Task item
Give again only those lines from the start of the entries through the line holding "## 1. The molecule as given", leaving them as they are.

··· Source material

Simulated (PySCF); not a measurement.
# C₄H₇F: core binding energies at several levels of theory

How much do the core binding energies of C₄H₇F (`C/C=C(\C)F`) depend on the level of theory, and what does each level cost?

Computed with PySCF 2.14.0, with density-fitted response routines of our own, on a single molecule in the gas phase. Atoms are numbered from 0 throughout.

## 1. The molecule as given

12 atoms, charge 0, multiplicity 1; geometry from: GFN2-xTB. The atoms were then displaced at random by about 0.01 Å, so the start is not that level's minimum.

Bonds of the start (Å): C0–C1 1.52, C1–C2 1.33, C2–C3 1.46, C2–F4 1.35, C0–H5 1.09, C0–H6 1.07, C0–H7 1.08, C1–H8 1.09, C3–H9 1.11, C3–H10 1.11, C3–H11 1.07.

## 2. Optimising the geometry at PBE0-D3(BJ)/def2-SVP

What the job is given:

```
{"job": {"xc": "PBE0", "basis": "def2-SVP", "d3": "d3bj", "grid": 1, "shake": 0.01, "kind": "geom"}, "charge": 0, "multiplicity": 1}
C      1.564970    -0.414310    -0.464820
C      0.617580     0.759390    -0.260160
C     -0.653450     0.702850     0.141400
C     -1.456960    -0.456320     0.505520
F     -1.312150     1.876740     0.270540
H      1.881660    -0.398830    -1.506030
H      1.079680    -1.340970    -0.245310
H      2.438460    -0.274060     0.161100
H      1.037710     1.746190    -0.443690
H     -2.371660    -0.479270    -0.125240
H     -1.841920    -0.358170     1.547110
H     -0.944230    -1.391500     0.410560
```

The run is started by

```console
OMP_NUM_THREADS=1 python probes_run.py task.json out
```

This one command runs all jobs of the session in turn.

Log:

······

Expected answer
Simulated (PySCF); not a measurement.
# C₄H₇F: core binding energies at several levels of theory

How much do the core binding energies of C₄H₇F (`C/C=C(\C)F`) depend on the level of theory, and what does each level cost?

Computed with PySCF 2.14.0, with density-fitted response routines of our own, on a single molecule in the gas phase. Atoms are numbered from 0 throughout.

## 1. The molecule as given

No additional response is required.